Each entry must be restated word for word, with nothing omitted.

-*-*-

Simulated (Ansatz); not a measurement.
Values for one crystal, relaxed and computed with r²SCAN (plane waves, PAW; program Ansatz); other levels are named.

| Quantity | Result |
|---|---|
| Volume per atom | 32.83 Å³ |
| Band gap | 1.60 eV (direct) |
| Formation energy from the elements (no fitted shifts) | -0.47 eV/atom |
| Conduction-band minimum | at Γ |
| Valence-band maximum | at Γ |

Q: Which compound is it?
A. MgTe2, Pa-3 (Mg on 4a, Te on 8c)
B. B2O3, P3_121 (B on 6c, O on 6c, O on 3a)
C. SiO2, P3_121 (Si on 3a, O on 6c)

-*-*-

Task result:
Simulated (Ansatz); not a measurement.
Values for one crystal, relaxed and computed with r²SCAN (plane waves, PAW; program Ansatz); other levels are named.

| Quantity | Result |
|---|---|
| Volume per atom | 32.83 Å³ |
| Band gap | 1.60 eV (direct) |
| Formation energy from the elements (no fitted shifts) | -0.47 eV/atom |
| Conduction-band minimum | at Γ |
| Valence-band maximum | at Γ |

Q: Which compound is it?
A. MgTe2, Pa-3 (Mg on 4a, Te on 8c)
B. B2O3, P3_121 (B on 6c, O on 6c, O on 3a)
C. SiO2, P3_121 (Si on 3a, O on 6c)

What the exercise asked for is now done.